▶ [PROVIDED INFORMATION]:
**********
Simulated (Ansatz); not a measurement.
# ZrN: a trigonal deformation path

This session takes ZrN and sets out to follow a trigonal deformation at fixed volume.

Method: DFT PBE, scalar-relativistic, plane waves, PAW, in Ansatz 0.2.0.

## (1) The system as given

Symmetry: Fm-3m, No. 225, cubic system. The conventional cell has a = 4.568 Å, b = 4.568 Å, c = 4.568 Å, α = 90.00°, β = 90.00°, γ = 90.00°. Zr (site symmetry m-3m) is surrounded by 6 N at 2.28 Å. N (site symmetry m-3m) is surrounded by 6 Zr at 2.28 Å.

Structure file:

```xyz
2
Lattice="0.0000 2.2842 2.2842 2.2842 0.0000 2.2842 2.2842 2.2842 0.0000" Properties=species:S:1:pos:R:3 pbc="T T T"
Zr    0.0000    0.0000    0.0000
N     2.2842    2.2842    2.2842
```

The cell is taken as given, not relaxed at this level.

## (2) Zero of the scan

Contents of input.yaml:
**********

▶ [EXERCISE]: Set down all of the data above, word for word.

▶ [RESPONSE AREA]:
Simulated (Ansatz); not a measurement.
# ZrN: a trigonal deformation path

This session takes ZrN and sets out to follow a trigonal deformation at fixed volume.

Method: DFT PBE, scalar-relativistic, plane waves, PAW, in Ansatz 0.2.0.

## (1) The system as given

Symmetry: Fm-3m, No. 225, cubic system. The conventional cell has a = 4.568 Å, b = 4.568 Å, c = 4.568 Å, α = 90.00°, β = 90.00°, γ = 90.00°. Zr (site symmetry m-3m) is surrounded by 6 N at 2.28 Å. N (site symmetry m-3m) is surrounded by 6 Zr at 2.28 Å.

Structure file:

```xyz
2
Lattice="0.0000 2.2842 2.2842 2.2842 0.0000 2.2842 2.2842 2.2842 0.0000" Properties=species:S:1:pos:R:3 pbc="T T T"
Zr    0.0000    0.0000    0.0000
N     2.2842    2.2842    2.2842
```

The cell is taken as given, not relaxed at this level.

## (2) Zero of the scan

Contents of input.yaml:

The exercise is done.